• **Data under study**
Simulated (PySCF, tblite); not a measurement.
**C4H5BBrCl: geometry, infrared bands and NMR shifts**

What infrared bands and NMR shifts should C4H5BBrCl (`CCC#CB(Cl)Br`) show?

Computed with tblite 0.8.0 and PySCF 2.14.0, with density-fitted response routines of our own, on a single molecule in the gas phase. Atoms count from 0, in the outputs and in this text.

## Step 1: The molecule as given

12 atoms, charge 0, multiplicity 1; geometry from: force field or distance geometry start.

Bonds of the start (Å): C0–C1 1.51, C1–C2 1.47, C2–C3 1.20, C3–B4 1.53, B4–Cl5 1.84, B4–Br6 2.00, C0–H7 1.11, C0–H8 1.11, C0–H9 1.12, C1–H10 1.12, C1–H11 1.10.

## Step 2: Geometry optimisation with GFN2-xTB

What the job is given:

• **Work instruction**
All of the entries above must be output word for word.

• **Answer area**
Simulated (PySCF, tblite); not a measurement.
**C4H5BBrCl: geometry, infrared bands and NMR shifts**

What infrared bands and NMR shifts should C4H5BBrCl (`CCC#CB(Cl)Br`) show?

Computed with tblite 0.8.0 and PySCF 2.14.0, with density-fitted response routines of our own, on a single molecule in the gas phase. Atoms count from 0, in the outputs and in this text.

## Step 1: The molecule as given

12 atoms, charge 0, multiplicity 1; geometry from: force field or distance geometry start.

Bonds of the start (Å): C0–C1 1.51, C1–C2 1.47, C2–C3 1.20, C3–B4 1.53, B4–Cl5 1.84, B4–Br6 2.00, C0–H7 1.11, C0–H8 1.11, C0–H9 1.12, C1–H10 1.12, C1–H11 1.10.

## Step 2: Geometry optimisation with GFN2-xTB

What the job is given:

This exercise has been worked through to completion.